● Action item
The records below are to be repeated in full, exactly as they are.

● Dataset records
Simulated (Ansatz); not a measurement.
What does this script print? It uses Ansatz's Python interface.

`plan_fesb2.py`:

● Task response
Simulated (Ansatz); not a measurement.
What does this script print? It uses Ansatz's Python interface.

`plan_fesb2.py`:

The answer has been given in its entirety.